* Required action *
What you return should be every line of the material, unchanged.

* Dataset records *
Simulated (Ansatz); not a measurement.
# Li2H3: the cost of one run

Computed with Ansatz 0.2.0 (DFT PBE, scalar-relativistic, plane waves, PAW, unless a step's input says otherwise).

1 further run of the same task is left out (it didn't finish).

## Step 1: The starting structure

* Expected answer *
Simulated (Ansatz); not a measurement.
# Li2H3: the cost of one run

Computed with Ansatz 0.2.0 (DFT PBE, scalar-relativistic, plane waves, PAW, unless a step's input says otherwise).

1 further run of the same task is left out (it didn't finish).

## Step 1: The starting structure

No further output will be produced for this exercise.